* WORK ORDER *
Up to and including the line with "- method: DFT", please set down the entries below exactly, starting from the first line.

-- Opening Marker --
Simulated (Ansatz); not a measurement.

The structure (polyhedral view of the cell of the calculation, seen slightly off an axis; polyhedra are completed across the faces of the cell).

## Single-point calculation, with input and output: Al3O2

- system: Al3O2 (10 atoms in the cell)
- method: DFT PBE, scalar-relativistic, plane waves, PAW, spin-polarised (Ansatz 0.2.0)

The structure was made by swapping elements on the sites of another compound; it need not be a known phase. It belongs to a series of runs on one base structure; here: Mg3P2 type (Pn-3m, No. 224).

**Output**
-- Closing Marker --

* RESPONSE AREA *
Simulated (Ansatz); not a measurement.

The structure (polyhedral view of the cell of the calculation, seen slightly off an axis; polyhedra are completed across the faces of the cell).

## Single-point calculation, with input and output: Al3O2

- system: Al3O2 (10 atoms in the cell)
- method: DFT PBE, scalar-relativistic, plane waves, PAW, spin-polarised (Ansatz 0.2.0)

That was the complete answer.